Required action: Return the listing in full, word for word.

#### Record extracts

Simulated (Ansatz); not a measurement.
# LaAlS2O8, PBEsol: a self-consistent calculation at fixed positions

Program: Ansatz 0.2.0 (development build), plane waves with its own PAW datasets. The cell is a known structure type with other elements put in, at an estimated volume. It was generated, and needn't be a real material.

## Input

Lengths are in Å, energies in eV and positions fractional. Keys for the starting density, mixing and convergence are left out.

########

Worked solution:
Simulated (Ansatz); not a measurement.
# LaAlS2O8, PBEsol: a self-consistent calculation at fixed positions

Program: Ansatz 0.2.0 (development build), plane waves with its own PAW datasets. The cell is a known structure type with other elements put in, at an estimated volume. It was generated, and needn't be a real material.

## Input

Lengths are in Å, energies in eV and positions fractional. Keys for the starting density, mixing and convergence are left out.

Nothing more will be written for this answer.